REQUIREMENT: Copy the listing below line for line, starting at its first line and ending with the line that has "Sr 4 | 8.06 |" in it. Add nothing.

************

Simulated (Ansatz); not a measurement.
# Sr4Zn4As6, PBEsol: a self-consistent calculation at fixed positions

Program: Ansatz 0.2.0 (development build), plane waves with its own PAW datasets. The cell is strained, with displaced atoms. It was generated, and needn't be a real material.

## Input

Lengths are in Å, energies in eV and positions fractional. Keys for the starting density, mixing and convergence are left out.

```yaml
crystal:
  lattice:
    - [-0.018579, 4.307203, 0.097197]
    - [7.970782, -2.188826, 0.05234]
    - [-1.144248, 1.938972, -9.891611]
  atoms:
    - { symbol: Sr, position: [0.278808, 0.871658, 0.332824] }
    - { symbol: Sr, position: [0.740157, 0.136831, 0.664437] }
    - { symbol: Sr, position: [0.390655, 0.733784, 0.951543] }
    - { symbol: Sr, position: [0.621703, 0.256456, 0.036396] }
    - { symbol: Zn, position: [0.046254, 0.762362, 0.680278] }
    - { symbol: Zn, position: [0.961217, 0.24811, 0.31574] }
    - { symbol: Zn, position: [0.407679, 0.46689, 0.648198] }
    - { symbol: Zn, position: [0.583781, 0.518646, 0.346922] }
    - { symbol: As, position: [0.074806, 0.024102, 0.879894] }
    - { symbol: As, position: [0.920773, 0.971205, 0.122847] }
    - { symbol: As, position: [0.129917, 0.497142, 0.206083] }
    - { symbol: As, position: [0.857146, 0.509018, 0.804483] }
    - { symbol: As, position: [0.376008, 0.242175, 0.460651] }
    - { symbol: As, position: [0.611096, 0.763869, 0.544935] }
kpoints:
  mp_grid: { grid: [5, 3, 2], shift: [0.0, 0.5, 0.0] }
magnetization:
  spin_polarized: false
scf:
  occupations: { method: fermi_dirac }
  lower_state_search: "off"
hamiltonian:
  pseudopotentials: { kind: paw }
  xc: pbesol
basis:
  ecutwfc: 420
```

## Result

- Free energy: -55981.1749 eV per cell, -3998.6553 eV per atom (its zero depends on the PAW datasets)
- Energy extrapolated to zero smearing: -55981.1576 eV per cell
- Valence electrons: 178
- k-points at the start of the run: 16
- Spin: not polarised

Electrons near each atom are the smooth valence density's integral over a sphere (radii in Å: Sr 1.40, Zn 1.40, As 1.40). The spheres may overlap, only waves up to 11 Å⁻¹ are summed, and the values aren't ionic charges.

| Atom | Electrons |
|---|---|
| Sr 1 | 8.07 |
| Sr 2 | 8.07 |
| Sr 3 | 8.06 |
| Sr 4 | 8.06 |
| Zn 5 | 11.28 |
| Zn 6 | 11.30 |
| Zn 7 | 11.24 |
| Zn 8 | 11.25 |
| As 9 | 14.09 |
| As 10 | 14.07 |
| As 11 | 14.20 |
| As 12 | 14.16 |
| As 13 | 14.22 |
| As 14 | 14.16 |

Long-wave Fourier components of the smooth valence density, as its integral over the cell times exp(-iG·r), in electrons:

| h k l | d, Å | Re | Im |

************

RESULT:
Simulated (Ansatz); not a measurement.
# Sr4Zn4As6, PBEsol: a self-consistent calculation at fixed positions

Program: Ansatz 0.2.0 (development build), plane waves with its own PAW datasets. The cell is strained, with displaced atoms. It was generated, and needn't be a real material.

## Input

Lengths are in Å, energies in eV and positions fractional. Keys for the starting density, mixing and convergence are left out.

```yaml
crystal:
  lattice:
    - [-0.018579, 4.307203, 0.097197]
    - [7.970782, -2.188826, 0.05234]
    - [-1.144248, 1.938972, -9.891611]
  atoms:
    - { symbol: Sr, position: [0.278808, 0.871658, 0.332824] }
    - { symbol: Sr, position: [0.740157, 0.136831, 0.664437] }
    - { symbol: Sr, position: [0.390655, 0.733784, 0.951543] }
    - { symbol: Sr, position: [0.621703, 0.256456, 0.036396] }
    - { symbol: Zn, position: [0.046254, 0.762362, 0.680278] }
    - { symbol: Zn, position: [0.961217, 0.24811, 0.31574] }
    - { symbol: Zn, position: [0.407679, 0.46689, 0.648198] }
    - { symbol: Zn, position: [0.583781, 0.518646, 0.346922] }
    - { symbol: As, position: [0.074806, 0.024102, 0.879894] }
    - { symbol: As, position: [0.920773, 0.971205, 0.122847] }
    - { symbol: As, position: [0.129917, 0.497142, 0.206083] }
    - { symbol: As, position: [0.857146, 0.509018, 0.804483] }
    - { symbol: As, position: [0.376008, 0.242175, 0.460651] }
    - { symbol: As, position: [0.611096, 0.763869, 0.544935] }
kpoints:
  mp_grid: { grid: [5, 3, 2], shift: [0.0, 0.5, 0.0] }
magnetization:
  spin_polarized: false
scf:
  occupations: { method: fermi_dirac }
  lower_state_search: "off"
hamiltonian:
  pseudopotentials: { kind: paw }
  xc: pbesol
basis:
  ecutwfc: 420
```

## Result

- Free energy: -55981.1749 eV per cell, -3998.6553 eV per atom (its zero depends on the PAW datasets)
- Energy extrapolated to zero smearing: -55981.1576 eV per cell
- Valence electrons: 178
- k-points at the start of the run: 16
- Spin: not polarised

Electrons near each atom are the smooth valence density's integral over a sphere (radii in Å: Sr 1.40, Zn 1.40, As 1.40). The spheres may overlap, only waves up to 11 Å⁻¹ are summed, and the values aren't ionic charges.

| Atom | Electrons |
|---|---|
| Sr 1 | 8.07 |
| Sr 2 | 8.07 |
| Sr 3 | 8.06 |
| Sr 4 | 8.06 |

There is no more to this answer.